** Work item **
Print verbatim the opening line of the material and every subsequent line through the one containing "Program: Ansatz 0.2.0".

** Data **

********************

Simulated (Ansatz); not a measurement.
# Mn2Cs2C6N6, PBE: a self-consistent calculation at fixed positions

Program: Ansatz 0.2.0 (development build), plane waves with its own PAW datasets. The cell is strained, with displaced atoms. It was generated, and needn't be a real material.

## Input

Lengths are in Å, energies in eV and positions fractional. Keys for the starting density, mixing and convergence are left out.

********************

** Your response **
Simulated (Ansatz); not a measurement.
# Mn2Cs2C6N6, PBE: a self-consistent calculation at fixed positions

Program: Ansatz 0.2.0 (development build), plane waves with its own PAW datasets. The cell is strained, with displaced atoms. It was generated, and needn't be a real material.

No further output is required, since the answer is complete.